▶ [DATA]
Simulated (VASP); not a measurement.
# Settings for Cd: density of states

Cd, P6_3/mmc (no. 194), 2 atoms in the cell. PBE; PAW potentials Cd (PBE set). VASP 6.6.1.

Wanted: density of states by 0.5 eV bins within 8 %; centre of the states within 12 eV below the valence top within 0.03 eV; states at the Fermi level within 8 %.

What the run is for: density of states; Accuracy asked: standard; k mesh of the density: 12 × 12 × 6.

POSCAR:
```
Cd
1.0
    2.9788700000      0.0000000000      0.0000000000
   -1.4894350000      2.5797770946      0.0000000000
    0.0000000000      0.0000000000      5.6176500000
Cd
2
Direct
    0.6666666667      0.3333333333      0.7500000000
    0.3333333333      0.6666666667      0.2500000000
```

▶ [WORK REQUEST] Reproduce only the lines from the top of the material through the one bearing "Cd, P6_3/mmc (no.", each exactly as it stands.

▶ [EXERCISE RESULT]
Simulated (VASP); not a measurement.
# Settings for Cd: density of states

Cd, P6_3/mmc (no. 194), 2 atoms in the cell. PBE; PAW potentials Cd (PBE set). VASP 6.6.1.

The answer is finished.